__MATERIAL SHOWN__
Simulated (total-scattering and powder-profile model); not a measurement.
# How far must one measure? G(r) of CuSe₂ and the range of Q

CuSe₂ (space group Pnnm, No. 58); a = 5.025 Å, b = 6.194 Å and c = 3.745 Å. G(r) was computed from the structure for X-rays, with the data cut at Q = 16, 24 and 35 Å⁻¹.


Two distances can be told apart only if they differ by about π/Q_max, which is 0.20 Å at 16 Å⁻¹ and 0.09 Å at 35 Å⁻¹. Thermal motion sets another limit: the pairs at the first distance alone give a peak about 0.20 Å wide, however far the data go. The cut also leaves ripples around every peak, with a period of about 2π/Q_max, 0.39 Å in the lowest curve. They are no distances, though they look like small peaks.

__ACTION ITEM__
Write out, exactly and with nothing else, the lines of the listing above from its first line through the line with "CuSe₂ (space group".

__EXERCISE SOLUTION__
Simulated (total-scattering and powder-profile model); not a measurement.
# How far must one measure? G(r) of CuSe₂ and the range of Q

CuSe₂ (space group Pnnm, No. 58); a = 5.025 Å, b = 6.194 Å and c = 3.745 Å. G(r) was computed from the structure for X-rays, with the data cut at Q = 16, 24 and 35 Å⁻¹.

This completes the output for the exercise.